* Material supplied:
══════════════════════════════

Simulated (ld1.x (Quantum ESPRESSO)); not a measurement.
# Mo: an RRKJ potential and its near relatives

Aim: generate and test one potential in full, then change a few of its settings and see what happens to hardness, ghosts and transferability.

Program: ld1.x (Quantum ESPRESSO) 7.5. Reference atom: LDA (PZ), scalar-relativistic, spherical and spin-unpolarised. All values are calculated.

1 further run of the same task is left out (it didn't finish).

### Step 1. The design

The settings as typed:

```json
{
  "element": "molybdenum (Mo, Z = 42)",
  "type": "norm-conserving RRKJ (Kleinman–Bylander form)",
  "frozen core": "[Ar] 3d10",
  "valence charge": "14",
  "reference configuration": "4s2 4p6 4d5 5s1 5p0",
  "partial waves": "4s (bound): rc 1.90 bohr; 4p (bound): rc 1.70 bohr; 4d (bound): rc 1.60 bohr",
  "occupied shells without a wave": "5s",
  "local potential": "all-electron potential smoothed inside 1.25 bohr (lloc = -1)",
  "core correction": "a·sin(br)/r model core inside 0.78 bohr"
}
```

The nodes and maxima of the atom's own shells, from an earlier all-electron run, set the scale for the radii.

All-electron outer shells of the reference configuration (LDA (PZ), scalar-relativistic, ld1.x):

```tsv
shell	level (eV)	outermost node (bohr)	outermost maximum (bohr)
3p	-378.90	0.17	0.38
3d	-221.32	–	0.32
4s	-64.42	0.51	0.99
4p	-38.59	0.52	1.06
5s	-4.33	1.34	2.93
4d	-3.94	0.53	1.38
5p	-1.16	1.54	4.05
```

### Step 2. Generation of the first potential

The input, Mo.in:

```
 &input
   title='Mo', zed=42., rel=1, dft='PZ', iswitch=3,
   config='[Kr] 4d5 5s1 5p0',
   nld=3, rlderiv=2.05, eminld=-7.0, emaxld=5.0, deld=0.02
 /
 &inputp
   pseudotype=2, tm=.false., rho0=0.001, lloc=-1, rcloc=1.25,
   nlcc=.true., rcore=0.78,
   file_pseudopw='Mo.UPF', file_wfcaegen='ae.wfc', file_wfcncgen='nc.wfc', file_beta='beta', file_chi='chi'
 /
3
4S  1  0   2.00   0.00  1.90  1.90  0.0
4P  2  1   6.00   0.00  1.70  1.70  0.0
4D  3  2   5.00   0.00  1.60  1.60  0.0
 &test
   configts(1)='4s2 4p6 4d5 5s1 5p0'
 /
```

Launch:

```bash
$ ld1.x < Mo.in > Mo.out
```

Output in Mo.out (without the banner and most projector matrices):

══════════════════════════════

* Requirement:
Write out the lines of the entries, word for word, from the first through the one containing "Aim: generate and", and stop at that line.

* Worked solution:
Simulated (ld1.x (Quantum ESPRESSO)); not a measurement.
# Mo: an RRKJ potential and its near relatives

Aim: generate and test one potential in full, then change a few of its settings and see what happens to hardness, ghosts and transferability.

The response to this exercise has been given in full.